* [Action item]:
Output only the stretch of the listing that starts at the line containing "Wanted: deprotonation for" and ends at the line containing "### Step 1. The starting structure", reproduced exactly with both ends.

* [Supplied material]:
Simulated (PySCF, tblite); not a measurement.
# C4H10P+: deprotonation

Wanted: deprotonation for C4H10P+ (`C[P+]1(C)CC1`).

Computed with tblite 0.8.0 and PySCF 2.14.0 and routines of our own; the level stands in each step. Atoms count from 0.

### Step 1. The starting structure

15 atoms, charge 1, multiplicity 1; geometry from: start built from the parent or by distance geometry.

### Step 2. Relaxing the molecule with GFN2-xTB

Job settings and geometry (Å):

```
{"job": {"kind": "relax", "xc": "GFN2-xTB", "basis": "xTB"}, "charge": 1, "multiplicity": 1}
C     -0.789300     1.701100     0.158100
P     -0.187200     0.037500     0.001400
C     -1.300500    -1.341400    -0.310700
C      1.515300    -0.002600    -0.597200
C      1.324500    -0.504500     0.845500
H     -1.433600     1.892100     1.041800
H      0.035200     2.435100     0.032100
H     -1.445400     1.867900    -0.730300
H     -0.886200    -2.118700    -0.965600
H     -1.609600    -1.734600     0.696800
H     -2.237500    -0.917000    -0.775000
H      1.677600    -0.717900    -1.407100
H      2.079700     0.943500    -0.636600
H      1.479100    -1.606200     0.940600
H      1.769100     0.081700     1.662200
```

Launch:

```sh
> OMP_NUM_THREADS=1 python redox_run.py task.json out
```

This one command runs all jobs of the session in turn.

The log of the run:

* [Your solution]:
Wanted: deprotonation for C4H10P+ (`C[P+]1(C)CC1`).

Computed with tblite 0.8.0 and PySCF 2.14.0 and routines of our own; the level stands in each step. Atoms count from 0.

### Step 1. The starting structure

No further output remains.